• EXERCISE: From the first line to the last, give the data again exactly.

• SOURCE MATERIAL:
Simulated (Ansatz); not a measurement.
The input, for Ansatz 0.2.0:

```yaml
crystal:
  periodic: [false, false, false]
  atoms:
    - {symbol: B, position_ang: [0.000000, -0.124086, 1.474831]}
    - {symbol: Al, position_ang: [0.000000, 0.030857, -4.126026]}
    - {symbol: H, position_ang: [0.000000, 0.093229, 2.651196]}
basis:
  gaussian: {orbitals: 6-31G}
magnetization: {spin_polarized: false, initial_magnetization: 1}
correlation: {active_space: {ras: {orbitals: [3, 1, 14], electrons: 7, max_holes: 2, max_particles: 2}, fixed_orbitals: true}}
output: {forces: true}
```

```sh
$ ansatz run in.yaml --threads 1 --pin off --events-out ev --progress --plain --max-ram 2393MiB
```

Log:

• WRITTEN SOLUTION:
Simulated (Ansatz); not a measurement.
The input, for Ansatz 0.2.0:

```yaml
crystal:
  periodic: [false, false, false]
  atoms:
    - {symbol: B, position_ang: [0.000000, -0.124086, 1.474831]}
    - {symbol: Al, position_ang: [0.000000, 0.030857, -4.126026]}
    - {symbol: H, position_ang: [0.000000, 0.093229, 2.651196]}
basis:
  gaussian: {orbitals: 6-31G}
magnetization: {spin_polarized: false, initial_magnetization: 1}
correlation: {active_space: {ras: {orbitals: [3, 1, 14], electrons: 7, max_holes: 2, max_particles: 2}, fixed_orbitals: true}}
output: {forces: true}
```

```sh
$ ansatz run in.yaml --threads 1 --pin off --events-out ev --progress --plain --max-ram 2393MiB
```

Log:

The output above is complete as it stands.